## [Work order]
Your answer should consist only of the lines below from the one with "and analysis script" through the one with "an earlier run", copied exactly.

==*==

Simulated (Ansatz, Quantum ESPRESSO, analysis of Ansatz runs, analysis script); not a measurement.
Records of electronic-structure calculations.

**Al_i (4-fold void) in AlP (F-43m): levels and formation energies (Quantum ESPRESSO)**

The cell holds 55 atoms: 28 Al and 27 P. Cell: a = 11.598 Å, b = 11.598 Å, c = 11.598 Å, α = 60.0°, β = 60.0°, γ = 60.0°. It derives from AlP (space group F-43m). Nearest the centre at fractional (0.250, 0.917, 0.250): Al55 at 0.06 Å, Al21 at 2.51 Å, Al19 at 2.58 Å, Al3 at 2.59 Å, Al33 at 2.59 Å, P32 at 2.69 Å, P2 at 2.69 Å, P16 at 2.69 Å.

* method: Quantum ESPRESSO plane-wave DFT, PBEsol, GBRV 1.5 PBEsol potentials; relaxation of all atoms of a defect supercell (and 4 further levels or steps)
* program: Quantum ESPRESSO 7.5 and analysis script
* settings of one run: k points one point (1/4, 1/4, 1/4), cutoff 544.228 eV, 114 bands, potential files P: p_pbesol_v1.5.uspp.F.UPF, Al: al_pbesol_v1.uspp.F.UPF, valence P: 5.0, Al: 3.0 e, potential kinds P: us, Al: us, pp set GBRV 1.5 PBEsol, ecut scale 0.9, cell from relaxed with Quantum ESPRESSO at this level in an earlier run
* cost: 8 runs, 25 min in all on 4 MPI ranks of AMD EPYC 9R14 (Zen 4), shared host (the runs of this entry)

==*==

## [Answer box]
* program: Quantum ESPRESSO 7.5 and analysis script
* settings of one run: k points one point (1/4, 1/4, 1/4), cutoff 544.228 eV, 114 bands, potential files P: p_pbesol_v1.5.uspp.F.UPF, Al: al_pbesol_v1.uspp.F.UPF, valence P: 5.0, Al: 3.0 e, potential kinds P: us, Al: us, pp set GBRV 1.5 PBEsol, ecut scale 0.9, cell from relaxed with Quantum ESPRESSO at this level in an earlier run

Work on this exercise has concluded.